Brief:
Exactly the lines from the top of the records below through the one containing "# Lattice of" must be set down, with no line added or dropped.

****************************************
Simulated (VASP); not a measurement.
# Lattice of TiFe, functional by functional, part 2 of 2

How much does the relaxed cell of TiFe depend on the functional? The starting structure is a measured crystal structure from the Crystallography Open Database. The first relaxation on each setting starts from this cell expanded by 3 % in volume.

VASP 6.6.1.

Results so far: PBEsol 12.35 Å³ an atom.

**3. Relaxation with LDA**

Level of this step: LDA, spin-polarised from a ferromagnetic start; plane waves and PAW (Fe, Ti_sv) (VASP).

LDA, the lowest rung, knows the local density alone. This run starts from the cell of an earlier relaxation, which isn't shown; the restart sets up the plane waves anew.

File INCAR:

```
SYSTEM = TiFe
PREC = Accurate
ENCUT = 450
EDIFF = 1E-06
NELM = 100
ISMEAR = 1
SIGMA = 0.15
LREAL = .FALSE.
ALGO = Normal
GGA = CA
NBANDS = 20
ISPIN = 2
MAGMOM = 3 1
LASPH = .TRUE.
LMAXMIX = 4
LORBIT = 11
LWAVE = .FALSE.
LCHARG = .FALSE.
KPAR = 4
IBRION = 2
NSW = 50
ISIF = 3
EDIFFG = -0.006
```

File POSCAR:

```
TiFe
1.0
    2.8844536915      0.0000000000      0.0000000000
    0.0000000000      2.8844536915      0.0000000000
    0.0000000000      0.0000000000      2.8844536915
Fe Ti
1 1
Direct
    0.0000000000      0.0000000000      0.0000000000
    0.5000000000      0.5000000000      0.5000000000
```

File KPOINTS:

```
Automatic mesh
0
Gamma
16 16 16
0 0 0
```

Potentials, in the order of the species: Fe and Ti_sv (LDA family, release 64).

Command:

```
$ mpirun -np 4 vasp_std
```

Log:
****************************************

Result:
Simulated (VASP); not a measurement.
# Lattice of TiFe, functional by functional, part 2 of 2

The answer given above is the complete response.